**Requirement:**
Starting with the first line and ending with the one that holds "pressure and forces**", retype the entries exactly.

**Record extracts:**
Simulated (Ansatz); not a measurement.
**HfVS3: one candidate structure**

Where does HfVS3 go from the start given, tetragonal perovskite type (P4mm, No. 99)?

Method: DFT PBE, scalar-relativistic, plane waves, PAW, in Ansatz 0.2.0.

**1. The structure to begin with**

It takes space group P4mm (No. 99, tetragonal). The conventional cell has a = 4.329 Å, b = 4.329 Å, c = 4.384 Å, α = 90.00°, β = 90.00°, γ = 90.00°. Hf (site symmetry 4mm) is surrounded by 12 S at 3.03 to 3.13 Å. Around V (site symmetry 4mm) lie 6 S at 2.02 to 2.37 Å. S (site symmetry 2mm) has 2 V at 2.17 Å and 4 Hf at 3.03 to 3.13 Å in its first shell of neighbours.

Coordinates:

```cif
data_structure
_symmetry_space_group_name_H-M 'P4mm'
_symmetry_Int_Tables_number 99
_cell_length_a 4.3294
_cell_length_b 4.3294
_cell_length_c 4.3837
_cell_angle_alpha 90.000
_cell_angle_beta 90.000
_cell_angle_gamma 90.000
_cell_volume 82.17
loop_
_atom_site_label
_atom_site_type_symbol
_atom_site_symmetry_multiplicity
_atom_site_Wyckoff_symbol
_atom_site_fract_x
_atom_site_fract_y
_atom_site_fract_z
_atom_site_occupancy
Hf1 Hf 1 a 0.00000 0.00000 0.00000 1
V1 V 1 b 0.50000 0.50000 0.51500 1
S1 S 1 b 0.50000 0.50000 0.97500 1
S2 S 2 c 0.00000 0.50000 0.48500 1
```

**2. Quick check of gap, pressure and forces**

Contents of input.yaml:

**Your solution:**
Simulated (Ansatz); not a measurement.
**HfVS3: one candidate structure**

Where does HfVS3 go from the start given, tetragonal perovskite type (P4mm, No. 99)?

Method: DFT PBE, scalar-relativistic, plane waves, PAW, in Ansatz 0.2.0.

**1. The structure to begin with**

It takes space group P4mm (No. 99, tetragonal). The conventional cell has a = 4.329 Å, b = 4.329 Å, c = 4.384 Å, α = 90.00°, β = 90.00°, γ = 90.00°. Hf (site symmetry 4mm) is surrounded by 12 S at 3.03 to 3.13 Å. Around V (site symmetry 4mm) lie 6 S at 2.02 to 2.37 Å. S (site symmetry 2mm) has 2 V at 2.17 Å and 4 Hf at 3.03 to 3.13 Å in its first shell of neighbours.

Coordinates:

```cif
data_structure
_symmetry_space_group_name_H-M 'P4mm'
_symmetry_Int_Tables_number 99
_cell_length_a 4.3294
_cell_length_b 4.3294
_cell_length_c 4.3837
_cell_angle_alpha 90.000
_cell_angle_beta 90.000
_cell_angle_gamma 90.000
_cell_volume 82.17
loop_
_atom_site_label
_atom_site_type_symbol
_atom_site_symmetry_multiplicity
_atom_site_Wyckoff_symbol
_atom_site_fract_x
_atom_site_fract_y
_atom_site_fract_z
_atom_site_occupancy
Hf1 Hf 1 a 0.00000 0.00000 0.00000 1
V1 V 1 b 0.50000 0.50000 0.51500 1
S1 S 1 b 0.50000 0.50000 0.97500 1
S2 S 2 c 0.00000 0.50000 0.48500 1
```

**2. Quick check of gap, pressure and forces**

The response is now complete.